*Dataset extract*
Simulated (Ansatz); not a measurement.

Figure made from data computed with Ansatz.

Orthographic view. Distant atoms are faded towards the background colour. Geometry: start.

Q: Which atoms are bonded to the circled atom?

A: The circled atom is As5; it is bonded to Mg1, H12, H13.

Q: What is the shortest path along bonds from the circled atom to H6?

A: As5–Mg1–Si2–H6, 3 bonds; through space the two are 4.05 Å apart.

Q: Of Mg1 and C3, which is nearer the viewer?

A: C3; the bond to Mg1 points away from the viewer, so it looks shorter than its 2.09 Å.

*Assigned task*
What you retype should run from the first line of the entries above through the line containing "A: The circled", exactly and in full.

*Task solution*
Simulated (Ansatz); not a measurement.

Figure made from data computed with Ansatz.

Orthographic view. Distant atoms are faded towards the background colour. Geometry: start.

Q: Which atoms are bonded to the circled atom?

A: The circled atom is As5; it is bonded to Mg1, H12, H13.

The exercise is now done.